= Supplied information =

★ ★ ★

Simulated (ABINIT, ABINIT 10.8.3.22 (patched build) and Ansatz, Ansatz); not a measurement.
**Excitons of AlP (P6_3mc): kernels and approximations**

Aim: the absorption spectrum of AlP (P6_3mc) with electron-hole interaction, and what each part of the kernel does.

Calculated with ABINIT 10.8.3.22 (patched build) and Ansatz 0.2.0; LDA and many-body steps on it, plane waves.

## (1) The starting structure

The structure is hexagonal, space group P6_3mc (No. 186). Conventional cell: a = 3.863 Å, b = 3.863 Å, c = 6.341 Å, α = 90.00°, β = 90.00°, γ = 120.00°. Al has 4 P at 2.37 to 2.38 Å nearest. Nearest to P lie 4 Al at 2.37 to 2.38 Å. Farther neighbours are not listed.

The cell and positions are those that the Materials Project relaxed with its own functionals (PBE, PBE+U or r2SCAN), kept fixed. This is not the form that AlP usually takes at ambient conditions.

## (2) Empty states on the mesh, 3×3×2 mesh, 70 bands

★ ★ ★

= Work task =
Once more, print every line of the material exactly.

= Answer area =
Simulated (ABINIT, ABINIT 10.8.3.22 (patched build) and Ansatz, Ansatz); not a measurement.
**Excitons of AlP (P6_3mc): kernels and approximations**

Aim: the absorption spectrum of AlP (P6_3mc) with electron-hole interaction, and what each part of the kernel does.

Calculated with ABINIT 10.8.3.22 (patched build) and Ansatz 0.2.0; LDA and many-body steps on it, plane waves.

## (1) The starting structure

The structure is hexagonal, space group P6_3mc (No. 186). Conventional cell: a = 3.863 Å, b = 3.863 Å, c = 6.341 Å, α = 90.00°, β = 90.00°, γ = 120.00°. Al has 4 P at 2.37 to 2.38 Å nearest. Nearest to P lie 4 Al at 2.37 to 2.38 Å. Farther neighbours are not listed.

The cell and positions are those that the Materials Project relaxed with its own functionals (PBE, PBE+U or r2SCAN), kept fixed. This is not the form that AlP usually takes at ambient conditions.

## (2) Empty states on the mesh, 3×3×2 mesh, 70 bands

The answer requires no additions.